....

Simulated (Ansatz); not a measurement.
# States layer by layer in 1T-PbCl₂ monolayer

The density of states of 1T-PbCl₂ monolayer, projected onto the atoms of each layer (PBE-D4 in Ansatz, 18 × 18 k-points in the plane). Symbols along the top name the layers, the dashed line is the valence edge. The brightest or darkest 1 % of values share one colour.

....

Action item
Repeat, word for word, all of the data shown above.

Task response
Simulated (Ansatz); not a measurement.
# States layer by layer in 1T-PbCl₂ monolayer

The density of states of 1T-PbCl₂ monolayer, projected onto the atoms of each layer (PBE-D4 in Ansatz, 18 × 18 k-points in the plane). Symbols along the top name the layers, the dashed line is the valence edge. The brightest or darkest 1 % of values share one colour.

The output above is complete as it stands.